───── EXCERPTED DATA ─────

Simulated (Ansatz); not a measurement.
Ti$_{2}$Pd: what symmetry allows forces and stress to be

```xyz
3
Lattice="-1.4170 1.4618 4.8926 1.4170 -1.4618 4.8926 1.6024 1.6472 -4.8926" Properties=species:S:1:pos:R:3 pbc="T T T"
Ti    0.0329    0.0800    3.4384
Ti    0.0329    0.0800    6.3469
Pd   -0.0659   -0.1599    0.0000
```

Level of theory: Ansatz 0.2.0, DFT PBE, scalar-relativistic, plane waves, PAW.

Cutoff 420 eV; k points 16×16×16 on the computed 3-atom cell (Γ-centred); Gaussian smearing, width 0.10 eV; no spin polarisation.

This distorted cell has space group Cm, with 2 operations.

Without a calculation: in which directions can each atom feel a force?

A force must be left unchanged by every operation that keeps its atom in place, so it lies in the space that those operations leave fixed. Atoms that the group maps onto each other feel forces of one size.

─────

▶ [TASK ITEM]: Write the whole listing out again, exactly as it appears above.

▶ [TASK ANSWER]:
Simulated (Ansatz); not a measurement.
Ti$_{2}$Pd: what symmetry allows forces and stress to be

```xyz
3
Lattice="-1.4170 1.4618 4.8926 1.4170 -1.4618 4.8926 1.6024 1.6472 -4.8926" Properties=species:S:1:pos:R:3 pbc="T T T"
Ti    0.0329    0.0800    3.4384
Ti    0.0329    0.0800    6.3469
Pd   -0.0659   -0.1599    0.0000
```

Level of theory: Ansatz 0.2.0, DFT PBE, scalar-relativistic, plane waves, PAW.

Cutoff 420 eV; k points 16×16×16 on the computed 3-atom cell (Γ-centred); Gaussian smearing, width 0.10 eV; no spin polarisation.

This distorted cell has space group Cm, with 2 operations.

Without a calculation: in which directions can each atom feel a force?

A force must be left unchanged by every operation that keeps its atom in place, so it lies in the space that those operations leave fixed. Atoms that the group maps onto each other feel forces of one size.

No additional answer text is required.